[Records shown]:
========

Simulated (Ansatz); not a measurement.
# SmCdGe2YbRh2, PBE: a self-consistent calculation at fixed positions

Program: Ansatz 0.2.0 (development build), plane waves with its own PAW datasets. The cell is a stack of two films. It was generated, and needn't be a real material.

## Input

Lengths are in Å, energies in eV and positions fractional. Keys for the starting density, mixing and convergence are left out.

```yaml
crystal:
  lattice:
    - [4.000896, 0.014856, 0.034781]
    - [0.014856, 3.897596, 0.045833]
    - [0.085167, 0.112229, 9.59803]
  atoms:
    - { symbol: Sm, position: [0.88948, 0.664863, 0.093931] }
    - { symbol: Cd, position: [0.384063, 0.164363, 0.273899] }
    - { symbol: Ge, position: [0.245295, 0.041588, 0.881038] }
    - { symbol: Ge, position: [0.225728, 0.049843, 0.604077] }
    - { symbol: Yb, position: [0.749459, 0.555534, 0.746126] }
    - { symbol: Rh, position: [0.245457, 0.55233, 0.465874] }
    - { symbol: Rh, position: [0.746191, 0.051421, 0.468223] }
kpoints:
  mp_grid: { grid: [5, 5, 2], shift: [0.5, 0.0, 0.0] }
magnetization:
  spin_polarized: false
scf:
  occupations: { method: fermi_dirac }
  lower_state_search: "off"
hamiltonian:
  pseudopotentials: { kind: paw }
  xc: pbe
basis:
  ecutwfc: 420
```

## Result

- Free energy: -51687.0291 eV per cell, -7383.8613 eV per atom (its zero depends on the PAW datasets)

========

[Work item]: Every entry in the listing must be retyped exactly.

[Your solution]:
Simulated (Ansatz); not a measurement.
# SmCdGe2YbRh2, PBE: a self-consistent calculation at fixed positions

Program: Ansatz 0.2.0 (development build), plane waves with its own PAW datasets. The cell is a stack of two films. It was generated, and needn't be a real material.

## Input

Lengths are in Å, energies in eV and positions fractional. Keys for the starting density, mixing and convergence are left out.

```yaml
crystal:
  lattice:
    - [4.000896, 0.014856, 0.034781]
    - [0.014856, 3.897596, 0.045833]
    - [0.085167, 0.112229, 9.59803]
  atoms:
    - { symbol: Sm, position: [0.88948, 0.664863, 0.093931] }
    - { symbol: Cd, position: [0.384063, 0.164363, 0.273899] }
    - { symbol: Ge, position: [0.245295, 0.041588, 0.881038] }
    - { symbol: Ge, position: [0.225728, 0.049843, 0.604077] }
    - { symbol: Yb, position: [0.749459, 0.555534, 0.746126] }
    - { symbol: Rh, position: [0.245457, 0.55233, 0.465874] }
    - { symbol: Rh, position: [0.746191, 0.051421, 0.468223] }
kpoints:
  mp_grid: { grid: [5, 5, 2], shift: [0.5, 0.0, 0.0] }
magnetization:
  spin_polarized: false
scf:
  occupations: { method: fermi_dirac }
  lower_state_search: "off"
hamiltonian:
  pseudopotentials: { kind: paw }
  xc: pbe
basis:
  ecutwfc: 420
```

## Result

- Free energy: -51687.0291 eV per cell, -7383.8613 eV per atom (its zero depends on the PAW datasets)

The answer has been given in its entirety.